• Work item:
All of the records must be restated exactly, with every line complete.

===== Records shown
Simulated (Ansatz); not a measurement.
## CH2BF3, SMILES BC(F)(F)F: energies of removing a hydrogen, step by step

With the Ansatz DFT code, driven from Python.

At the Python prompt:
==========

• Answer area:
Simulated (Ansatz); not a measurement.
## CH2BF3, SMILES BC(F)(F)F: energies of removing a hydrogen, step by step

With the Ansatz DFT code, driven from Python.

At the Python prompt:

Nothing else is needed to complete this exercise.